> _Brief_: Below are some records. Reproduce them exactly from their first line through the line with "List the wavenumbers.", inclusive.

=== Begin Enclosure ===

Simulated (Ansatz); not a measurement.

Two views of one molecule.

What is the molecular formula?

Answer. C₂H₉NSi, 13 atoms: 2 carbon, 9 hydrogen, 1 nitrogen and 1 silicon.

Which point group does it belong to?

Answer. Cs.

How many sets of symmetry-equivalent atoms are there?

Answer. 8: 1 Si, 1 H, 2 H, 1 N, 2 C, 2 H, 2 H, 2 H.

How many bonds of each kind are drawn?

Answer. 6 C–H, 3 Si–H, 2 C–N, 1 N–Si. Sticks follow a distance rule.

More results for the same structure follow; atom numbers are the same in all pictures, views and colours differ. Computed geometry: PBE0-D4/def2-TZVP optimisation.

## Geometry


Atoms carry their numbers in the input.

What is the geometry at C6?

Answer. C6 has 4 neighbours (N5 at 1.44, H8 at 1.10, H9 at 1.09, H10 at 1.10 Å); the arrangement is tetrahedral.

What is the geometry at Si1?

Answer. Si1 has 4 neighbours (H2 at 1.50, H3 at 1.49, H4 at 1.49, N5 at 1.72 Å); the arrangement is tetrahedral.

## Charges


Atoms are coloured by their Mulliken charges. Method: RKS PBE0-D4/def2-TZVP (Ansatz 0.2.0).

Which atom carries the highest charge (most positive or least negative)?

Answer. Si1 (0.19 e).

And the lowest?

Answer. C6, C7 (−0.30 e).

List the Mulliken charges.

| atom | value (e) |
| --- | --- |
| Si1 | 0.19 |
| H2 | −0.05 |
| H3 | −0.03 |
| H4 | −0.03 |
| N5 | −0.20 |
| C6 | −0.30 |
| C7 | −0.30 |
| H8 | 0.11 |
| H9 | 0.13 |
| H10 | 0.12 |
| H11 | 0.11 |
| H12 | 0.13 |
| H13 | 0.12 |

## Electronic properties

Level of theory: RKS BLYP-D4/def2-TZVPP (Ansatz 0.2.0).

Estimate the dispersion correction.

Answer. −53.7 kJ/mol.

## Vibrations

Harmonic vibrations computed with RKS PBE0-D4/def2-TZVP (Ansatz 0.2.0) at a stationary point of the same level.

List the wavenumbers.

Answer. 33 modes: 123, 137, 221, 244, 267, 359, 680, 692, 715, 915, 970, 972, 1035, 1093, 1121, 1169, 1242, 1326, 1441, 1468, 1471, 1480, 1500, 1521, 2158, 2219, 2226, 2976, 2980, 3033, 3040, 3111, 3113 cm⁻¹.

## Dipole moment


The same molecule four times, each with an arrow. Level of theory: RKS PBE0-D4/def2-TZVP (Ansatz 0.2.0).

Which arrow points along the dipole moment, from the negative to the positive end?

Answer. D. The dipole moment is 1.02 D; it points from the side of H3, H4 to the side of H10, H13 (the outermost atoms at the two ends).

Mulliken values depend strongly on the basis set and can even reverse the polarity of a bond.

=== End Enclosure ===

> _Exercise response_:
Simulated (Ansatz); not a measurement.

Two views of one molecule.

What is the molecular formula?

Answer. C₂H₉NSi, 13 atoms: 2 carbon, 9 hydrogen, 1 nitrogen and 1 silicon.

Which point group does it belong to?

Answer. Cs.

How many sets of symmetry-equivalent atoms are there?

Answer. 8: 1 Si, 1 H, 2 H, 1 N, 2 C, 2 H, 2 H, 2 H.

How many bonds of each kind are drawn?

Answer. 6 C–H, 3 Si–H, 2 C–N, 1 N–Si. Sticks follow a distance rule.

More results for the same structure follow; atom numbers are the same in all pictures, views and colours differ. Computed geometry: PBE0-D4/def2-TZVP optimisation.

## Geometry


Atoms carry their numbers in the input.

What is the geometry at C6?

Answer. C6 has 4 neighbours (N5 at 1.44, H8 at 1.10, H9 at 1.09, H10 at 1.10 Å); the arrangement is tetrahedral.

What is the geometry at Si1?

Answer. Si1 has 4 neighbours (H2 at 1.50, H3 at 1.49, H4 at 1.49, N5 at 1.72 Å); the arrangement is tetrahedral.

## Charges


Atoms are coloured by their Mulliken charges. Method: RKS PBE0-D4/def2-TZVP (Ansatz 0.2.0).

Which atom carries the highest charge (most positive or least negative)?

Answer. Si1 (0.19 e).

And the lowest?

Answer. C6, C7 (−0.30 e).

List the Mulliken charges.

| atom | value (e) |
| --- | --- |
| Si1 | 0.19 |
| H2 | −0.05 |
| H3 | −0.03 |
| H4 | −0.03 |
| N5 | −0.20 |
| C6 | −0.30 |
| C7 | −0.30 |
| H8 | 0.11 |
| H9 | 0.13 |
| H10 | 0.12 |
| H11 | 0.11 |
| H12 | 0.13 |
| H13 | 0.12 |

## Electronic properties

Level of theory: RKS BLYP-D4/def2-TZVPP (Ansatz 0.2.0).

Estimate the dispersion correction.

Answer. −53.7 kJ/mol.

## Vibrations

Harmonic vibrations computed with RKS PBE0-D4/def2-TZVP (Ansatz 0.2.0) at a stationary point of the same level.

List the wavenumbers.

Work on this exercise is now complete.